-------- SUPPLIED INFORMATION --------
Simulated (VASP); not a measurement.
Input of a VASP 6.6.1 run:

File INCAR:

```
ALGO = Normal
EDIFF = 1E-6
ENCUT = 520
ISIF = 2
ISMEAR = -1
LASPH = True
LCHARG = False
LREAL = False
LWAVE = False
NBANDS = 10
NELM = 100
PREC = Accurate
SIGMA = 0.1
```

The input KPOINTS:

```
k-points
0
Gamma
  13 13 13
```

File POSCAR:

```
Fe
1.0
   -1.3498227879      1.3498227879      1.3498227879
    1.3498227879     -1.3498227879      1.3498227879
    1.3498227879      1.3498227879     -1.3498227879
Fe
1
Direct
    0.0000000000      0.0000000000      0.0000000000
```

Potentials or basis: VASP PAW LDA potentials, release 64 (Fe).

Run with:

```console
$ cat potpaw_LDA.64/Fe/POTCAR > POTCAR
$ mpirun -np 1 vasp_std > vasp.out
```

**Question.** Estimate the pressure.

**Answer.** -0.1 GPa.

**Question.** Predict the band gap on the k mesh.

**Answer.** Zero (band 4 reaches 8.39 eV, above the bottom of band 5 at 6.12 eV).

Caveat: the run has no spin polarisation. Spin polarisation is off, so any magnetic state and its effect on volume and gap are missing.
--------

_WORK REQUEST_
Looking at the data above, write out exactly the lines that start at the one containing "Estimate the pressure." and end at the one containing "at 6.12 eV)."; include both and nothing beyond.

_EXPECTED ANSWER_
**Question.** Estimate the pressure.

**Answer.** -0.1 GPa.

**Question.** Predict the band gap on the k mesh.

**Answer.** Zero (band 4 reaches 8.39 eV, above the bottom of band 5 at 6.12 eV).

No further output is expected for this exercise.